*Brief:* The data below must be copied in full and without any change.

------ Study material

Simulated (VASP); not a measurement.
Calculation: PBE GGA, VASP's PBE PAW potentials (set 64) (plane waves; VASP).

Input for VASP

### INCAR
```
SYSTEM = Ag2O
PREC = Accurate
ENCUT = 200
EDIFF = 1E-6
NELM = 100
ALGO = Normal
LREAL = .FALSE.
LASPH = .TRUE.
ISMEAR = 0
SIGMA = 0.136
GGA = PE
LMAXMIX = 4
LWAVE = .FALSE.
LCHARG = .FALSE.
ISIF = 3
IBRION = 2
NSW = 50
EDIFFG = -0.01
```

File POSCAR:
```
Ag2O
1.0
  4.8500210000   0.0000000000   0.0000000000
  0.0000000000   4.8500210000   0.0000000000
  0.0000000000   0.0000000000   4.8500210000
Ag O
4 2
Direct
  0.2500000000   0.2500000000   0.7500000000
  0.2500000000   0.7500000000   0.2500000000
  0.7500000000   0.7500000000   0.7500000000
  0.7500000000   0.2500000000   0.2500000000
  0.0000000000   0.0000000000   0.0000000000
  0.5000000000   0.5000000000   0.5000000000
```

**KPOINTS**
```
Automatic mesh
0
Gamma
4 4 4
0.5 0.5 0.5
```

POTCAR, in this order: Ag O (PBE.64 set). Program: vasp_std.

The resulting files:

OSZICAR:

------------

*Exercise response:*
Simulated (VASP); not a measurement.
Calculation: PBE GGA, VASP's PBE PAW potentials (set 64) (plane waves; VASP).

Input for VASP

### INCAR
```
SYSTEM = Ag2O
PREC = Accurate
ENCUT = 200
EDIFF = 1E-6
NELM = 100
ALGO = Normal
LREAL = .FALSE.
LASPH = .TRUE.
ISMEAR = 0
SIGMA = 0.136
GGA = PE
LMAXMIX = 4
LWAVE = .FALSE.
LCHARG = .FALSE.
ISIF = 3
IBRION = 2
NSW = 50
EDIFFG = -0.01
```

File POSCAR:
```
Ag2O
1.0
  4.8500210000   0.0000000000   0.0000000000
  0.0000000000   4.8500210000   0.0000000000
  0.0000000000   0.0000000000   4.8500210000
Ag O
4 2
Direct
  0.2500000000   0.2500000000   0.7500000000
  0.2500000000   0.7500000000   0.2500000000
  0.7500000000   0.7500000000   0.7500000000
  0.7500000000   0.2500000000   0.2500000000
  0.0000000000   0.0000000000   0.0000000000
  0.5000000000   0.5000000000   0.5000000000
```

**KPOINTS**
```
Automatic mesh
0
Gamma
4 4 4
0.5 0.5 0.5
```

POTCAR, in this order: Ag O (PBE.64 set). Program: vasp_std.

The resulting files:

OSZICAR:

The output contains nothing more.